**Raw data**
'''

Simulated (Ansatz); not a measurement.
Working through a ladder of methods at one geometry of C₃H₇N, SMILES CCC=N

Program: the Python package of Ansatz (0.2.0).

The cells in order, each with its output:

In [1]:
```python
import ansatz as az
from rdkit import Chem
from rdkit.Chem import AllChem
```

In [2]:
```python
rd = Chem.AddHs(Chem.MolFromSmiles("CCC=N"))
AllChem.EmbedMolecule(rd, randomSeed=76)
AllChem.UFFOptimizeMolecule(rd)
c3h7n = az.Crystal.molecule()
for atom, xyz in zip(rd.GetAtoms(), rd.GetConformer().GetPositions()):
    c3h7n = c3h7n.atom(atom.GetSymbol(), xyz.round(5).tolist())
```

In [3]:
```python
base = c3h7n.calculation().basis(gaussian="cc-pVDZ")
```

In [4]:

'''

**Brief**
All entries given above are to be printed again exactly.

**Task response**
Simulated (Ansatz); not a measurement.
Working through a ladder of methods at one geometry of C₃H₇N, SMILES CCC=N

Program: the Python package of Ansatz (0.2.0).

The cells in order, each with its output:

In [1]:
```python
import ansatz as az
from rdkit import Chem
from rdkit.Chem import AllChem
```

In [2]:
```python
rd = Chem.AddHs(Chem.MolFromSmiles("CCC=N"))
AllChem.EmbedMolecule(rd, randomSeed=76)
AllChem.UFFOptimizeMolecule(rd)
c3h7n = az.Crystal.molecule()
for atom, xyz in zip(rd.GetAtoms(), rd.GetConformer().GetPositions()):
    c3h7n = c3h7n.atom(atom.GetSymbol(), xyz.round(5).tolist())
```

In [3]:
```python
base = c3h7n.calculation().basis(gaussian="cc-pVDZ")
```

In [4]:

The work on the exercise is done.